» ACTIVITY: Could the data below be copied out in full, word for word?

**** EXTRACTED RECORDS ****

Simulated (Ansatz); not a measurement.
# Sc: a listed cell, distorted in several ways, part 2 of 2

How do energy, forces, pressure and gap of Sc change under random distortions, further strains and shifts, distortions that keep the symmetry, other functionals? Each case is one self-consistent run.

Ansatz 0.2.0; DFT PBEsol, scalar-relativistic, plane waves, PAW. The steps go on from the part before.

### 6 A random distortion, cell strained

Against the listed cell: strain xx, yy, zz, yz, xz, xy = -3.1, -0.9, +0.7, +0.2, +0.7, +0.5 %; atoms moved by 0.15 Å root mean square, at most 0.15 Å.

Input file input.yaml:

****

» EXERCISE ANSWER:
Simulated (Ansatz); not a measurement.
# Sc: a listed cell, distorted in several ways, part 2 of 2

How do energy, forces, pressure and gap of Sc change under random distortions, further strains and shifts, distortions that keep the symmetry, other functionals? Each case is one self-consistent run.

Ansatz 0.2.0; DFT PBEsol, scalar-relativistic, plane waves, PAW. The steps go on from the part before.

### 6 A random distortion, cell strained

Against the listed cell: strain xx, yy, zz, yz, xz, xy = -3.1, -0.9, +0.7, +0.2, +0.7, +0.5 %; atoms moved by 0.15 Å root mean square, at most 0.15 Å.

Input file input.yaml:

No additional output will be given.